>>>

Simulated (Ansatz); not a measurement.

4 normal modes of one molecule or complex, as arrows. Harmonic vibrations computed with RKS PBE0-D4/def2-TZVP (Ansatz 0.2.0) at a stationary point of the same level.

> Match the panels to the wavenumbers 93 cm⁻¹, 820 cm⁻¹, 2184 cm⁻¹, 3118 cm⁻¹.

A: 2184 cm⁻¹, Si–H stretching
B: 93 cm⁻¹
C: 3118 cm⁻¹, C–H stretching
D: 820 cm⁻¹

<<<

* **Requirement**
Could the data above be returned exactly as it stands?

* **Response area**
Simulated (Ansatz); not a measurement.

4 normal modes of one molecule or complex, as arrows. Harmonic vibrations computed with RKS PBE0-D4/def2-TZVP (Ansatz 0.2.0) at a stationary point of the same level.

> Match the panels to the wavenumbers 93 cm⁻¹, 820 cm⁻¹, 2184 cm⁻¹, 3118 cm⁻¹.

A: 2184 cm⁻¹, Si–H stretching
B: 93 cm⁻¹
C: 3118 cm⁻¹, C–H stretching
D: 820 cm⁻¹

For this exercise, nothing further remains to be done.